REQUIRED ACTION: Word for word, retype the first line of the records and every following line through the one containing "POTCAR, in this".

DATA UNDER STUDY:
################
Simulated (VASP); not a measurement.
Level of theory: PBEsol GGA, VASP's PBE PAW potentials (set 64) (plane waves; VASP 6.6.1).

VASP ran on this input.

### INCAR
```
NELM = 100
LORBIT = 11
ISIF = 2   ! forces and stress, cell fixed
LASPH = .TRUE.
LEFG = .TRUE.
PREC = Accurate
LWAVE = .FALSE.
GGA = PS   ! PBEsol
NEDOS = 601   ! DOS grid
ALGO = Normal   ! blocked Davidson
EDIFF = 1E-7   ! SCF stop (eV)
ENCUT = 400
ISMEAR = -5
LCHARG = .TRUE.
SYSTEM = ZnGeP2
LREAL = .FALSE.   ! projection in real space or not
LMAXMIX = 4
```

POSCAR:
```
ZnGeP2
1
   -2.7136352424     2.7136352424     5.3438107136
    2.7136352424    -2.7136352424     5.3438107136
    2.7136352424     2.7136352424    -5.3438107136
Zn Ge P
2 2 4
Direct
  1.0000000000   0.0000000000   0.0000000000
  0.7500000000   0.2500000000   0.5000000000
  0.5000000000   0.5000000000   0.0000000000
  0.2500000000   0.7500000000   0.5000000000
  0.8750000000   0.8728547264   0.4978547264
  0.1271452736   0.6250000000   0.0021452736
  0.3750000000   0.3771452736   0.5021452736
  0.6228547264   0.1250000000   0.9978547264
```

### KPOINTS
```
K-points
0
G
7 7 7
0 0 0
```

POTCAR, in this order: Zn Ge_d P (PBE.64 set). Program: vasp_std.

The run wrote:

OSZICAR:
################

YOUR RESPONSE:
Simulated (VASP); not a measurement.
Level of theory: PBEsol GGA, VASP's PBE PAW potentials (set 64) (plane waves; VASP 6.6.1).

VASP ran on this input.

### INCAR
```
NELM = 100
LORBIT = 11
ISIF = 2   ! forces and stress, cell fixed
LASPH = .TRUE.
LEFG = .TRUE.
PREC = Accurate
LWAVE = .FALSE.
GGA = PS   ! PBEsol
NEDOS = 601   ! DOS grid
ALGO = Normal   ! blocked Davidson
EDIFF = 1E-7   ! SCF stop (eV)
ENCUT = 400
ISMEAR = -5
LCHARG = .TRUE.
SYSTEM = ZnGeP2
LREAL = .FALSE.   ! projection in real space or not
LMAXMIX = 4
```

POSCAR:
```
ZnGeP2
1
   -2.7136352424     2.7136352424     5.3438107136
    2.7136352424    -2.7136352424     5.3438107136
    2.7136352424     2.7136352424    -5.3438107136
Zn Ge P
2 2 4
Direct
  1.0000000000   0.0000000000   0.0000000000
  0.7500000000   0.2500000000   0.5000000000
  0.5000000000   0.5000000000   0.0000000000
  0.2500000000   0.7500000000   0.5000000000
  0.8750000000   0.8728547264   0.4978547264
  0.1271452736   0.6250000000   0.0021452736
  0.3750000000   0.3771452736   0.5021452736
  0.6228547264   0.1250000000   0.9978547264
```

### KPOINTS
```
K-points
0
G
7 7 7
0 0 0
```

POTCAR, in this order: Zn Ge_d P (PBE.64 set). Program: vasp_std.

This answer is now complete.